### EXERCISE
From the listing below, output only the lines starting at the line that has "The numbers are" and ending at the line that has "Held fixed: cell", exactly as they appear, ends included.

Top of GIVEN ENTRIES
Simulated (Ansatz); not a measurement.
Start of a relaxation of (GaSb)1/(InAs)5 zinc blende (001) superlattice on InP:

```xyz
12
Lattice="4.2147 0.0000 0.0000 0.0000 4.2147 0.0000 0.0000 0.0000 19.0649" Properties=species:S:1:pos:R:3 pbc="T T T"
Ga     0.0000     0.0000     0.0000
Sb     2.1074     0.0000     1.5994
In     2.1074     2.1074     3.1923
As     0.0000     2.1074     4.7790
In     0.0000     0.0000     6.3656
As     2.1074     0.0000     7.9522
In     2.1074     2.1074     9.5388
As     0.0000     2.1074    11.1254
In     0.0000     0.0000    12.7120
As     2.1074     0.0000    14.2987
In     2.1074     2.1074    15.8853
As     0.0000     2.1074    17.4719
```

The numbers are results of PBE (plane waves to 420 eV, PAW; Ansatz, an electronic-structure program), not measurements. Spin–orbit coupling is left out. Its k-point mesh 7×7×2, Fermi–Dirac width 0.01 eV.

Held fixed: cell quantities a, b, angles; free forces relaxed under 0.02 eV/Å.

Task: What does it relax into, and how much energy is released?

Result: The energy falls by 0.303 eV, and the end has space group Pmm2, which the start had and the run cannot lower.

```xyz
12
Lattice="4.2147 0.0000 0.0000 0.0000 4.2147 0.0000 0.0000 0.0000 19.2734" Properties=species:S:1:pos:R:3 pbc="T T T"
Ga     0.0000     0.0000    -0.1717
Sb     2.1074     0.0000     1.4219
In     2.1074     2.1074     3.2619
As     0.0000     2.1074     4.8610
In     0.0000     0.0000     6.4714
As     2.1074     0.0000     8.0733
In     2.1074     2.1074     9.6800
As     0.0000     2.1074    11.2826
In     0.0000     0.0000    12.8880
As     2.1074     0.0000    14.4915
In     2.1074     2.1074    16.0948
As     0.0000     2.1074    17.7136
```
Bottom of GIVEN ENTRIES

### PROBLEM SOLUTION
The numbers are results of PBE (plane waves to 420 eV, PAW; Ansatz, an electronic-structure program), not measurements. Spin–orbit coupling is left out. Its k-point mesh 7×7×2, Fermi–Dirac width 0.01 eV.

Held fixed: cell quantities a, b, angles; free forces relaxed under 0.02 eV/Å.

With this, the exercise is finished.